■ ASSIGNED TASK: Transcribe the data exactly, stopping after the "Compare the contacts." line.

※

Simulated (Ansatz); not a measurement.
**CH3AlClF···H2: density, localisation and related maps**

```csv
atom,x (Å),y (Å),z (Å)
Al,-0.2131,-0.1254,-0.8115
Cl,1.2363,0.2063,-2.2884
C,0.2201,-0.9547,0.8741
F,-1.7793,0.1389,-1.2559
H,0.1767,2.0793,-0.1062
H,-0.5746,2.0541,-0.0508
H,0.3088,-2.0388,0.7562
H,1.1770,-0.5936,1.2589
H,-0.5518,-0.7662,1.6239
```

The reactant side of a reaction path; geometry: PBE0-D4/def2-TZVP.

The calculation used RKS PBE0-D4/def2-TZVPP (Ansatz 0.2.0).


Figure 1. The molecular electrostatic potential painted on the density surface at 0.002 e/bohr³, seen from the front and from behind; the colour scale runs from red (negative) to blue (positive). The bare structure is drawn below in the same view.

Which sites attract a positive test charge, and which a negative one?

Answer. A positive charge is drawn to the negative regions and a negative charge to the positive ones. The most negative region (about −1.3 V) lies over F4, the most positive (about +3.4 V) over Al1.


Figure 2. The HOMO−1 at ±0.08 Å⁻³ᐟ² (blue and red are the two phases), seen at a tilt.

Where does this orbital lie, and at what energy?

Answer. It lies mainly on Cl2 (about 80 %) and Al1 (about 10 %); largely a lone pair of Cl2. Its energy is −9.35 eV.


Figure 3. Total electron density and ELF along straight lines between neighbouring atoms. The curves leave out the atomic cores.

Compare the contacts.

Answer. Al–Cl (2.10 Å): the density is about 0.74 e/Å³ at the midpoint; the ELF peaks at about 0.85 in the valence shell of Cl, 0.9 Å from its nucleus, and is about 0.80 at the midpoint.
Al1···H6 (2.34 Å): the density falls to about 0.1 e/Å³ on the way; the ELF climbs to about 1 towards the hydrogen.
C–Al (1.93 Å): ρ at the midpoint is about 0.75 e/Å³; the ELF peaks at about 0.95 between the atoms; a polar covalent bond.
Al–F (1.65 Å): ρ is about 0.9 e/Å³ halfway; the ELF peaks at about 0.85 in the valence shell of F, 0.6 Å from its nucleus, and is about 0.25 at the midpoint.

※

■ TASK ANSWER:
Simulated (Ansatz); not a measurement.
**CH3AlClF···H2: density, localisation and related maps**

```csv
atom,x (Å),y (Å),z (Å)
Al,-0.2131,-0.1254,-0.8115
Cl,1.2363,0.2063,-2.2884
C,0.2201,-0.9547,0.8741
F,-1.7793,0.1389,-1.2559
H,0.1767,2.0793,-0.1062
H,-0.5746,2.0541,-0.0508
H,0.3088,-2.0388,0.7562
H,1.1770,-0.5936,1.2589
H,-0.5518,-0.7662,1.6239
```

The reactant side of a reaction path; geometry: PBE0-D4/def2-TZVP.

The calculation used RKS PBE0-D4/def2-TZVPP (Ansatz 0.2.0).


Figure 1. The molecular electrostatic potential painted on the density surface at 0.002 e/bohr³, seen from the front and from behind; the colour scale runs from red (negative) to blue (positive). The bare structure is drawn below in the same view.

Which sites attract a positive test charge, and which a negative one?

Answer. A positive charge is drawn to the negative regions and a negative charge to the positive ones. The most negative region (about −1.3 V) lies over F4, the most positive (about +3.4 V) over Al1.


Figure 2. The HOMO−1 at ±0.08 Å⁻³ᐟ² (blue and red are the two phases), seen at a tilt.

Where does this orbital lie, and at what energy?

Answer. It lies mainly on Cl2 (about 80 %) and Al1 (about 10 %); largely a lone pair of Cl2. Its energy is −9.35 eV.


Figure 3. Total electron density and ELF along straight lines between neighbouring atoms. The curves leave out the atomic cores.

Compare the contacts.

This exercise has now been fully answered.